──────── Available data ────────

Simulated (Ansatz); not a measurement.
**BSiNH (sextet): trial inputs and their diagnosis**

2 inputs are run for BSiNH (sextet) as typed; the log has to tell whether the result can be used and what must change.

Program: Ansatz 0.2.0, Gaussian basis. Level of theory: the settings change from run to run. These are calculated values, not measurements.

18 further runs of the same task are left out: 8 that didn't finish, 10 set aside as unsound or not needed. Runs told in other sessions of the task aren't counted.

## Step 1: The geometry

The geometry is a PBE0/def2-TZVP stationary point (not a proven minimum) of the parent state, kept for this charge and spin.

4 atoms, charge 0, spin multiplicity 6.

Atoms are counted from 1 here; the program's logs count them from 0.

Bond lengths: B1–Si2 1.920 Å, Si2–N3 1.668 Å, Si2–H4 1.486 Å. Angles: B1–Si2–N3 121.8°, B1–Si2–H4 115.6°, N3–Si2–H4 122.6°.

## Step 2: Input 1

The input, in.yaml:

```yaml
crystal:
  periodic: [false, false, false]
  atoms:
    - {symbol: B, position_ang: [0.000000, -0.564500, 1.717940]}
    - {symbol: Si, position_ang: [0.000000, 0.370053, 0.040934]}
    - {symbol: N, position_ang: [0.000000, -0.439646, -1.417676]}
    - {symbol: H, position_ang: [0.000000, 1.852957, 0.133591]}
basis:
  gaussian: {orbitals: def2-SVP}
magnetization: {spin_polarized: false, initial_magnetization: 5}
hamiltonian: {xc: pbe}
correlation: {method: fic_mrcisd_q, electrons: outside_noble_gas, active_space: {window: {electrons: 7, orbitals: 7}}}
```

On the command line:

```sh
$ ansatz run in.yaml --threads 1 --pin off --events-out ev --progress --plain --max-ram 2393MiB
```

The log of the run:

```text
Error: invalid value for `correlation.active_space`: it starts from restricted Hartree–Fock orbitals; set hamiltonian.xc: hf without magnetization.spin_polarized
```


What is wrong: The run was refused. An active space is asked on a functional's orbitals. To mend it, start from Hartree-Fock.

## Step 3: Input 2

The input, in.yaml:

────────

Required action:
Only the lines from the top of the data through the line that contains "2 inputs are" should be quoted, exactly as they stand.

Written reply:
Simulated (Ansatz); not a measurement.
**BSiNH (sextet): trial inputs and their diagnosis**

2 inputs are run for BSiNH (sextet) as typed; the log has to tell whether the result can be used and what must change.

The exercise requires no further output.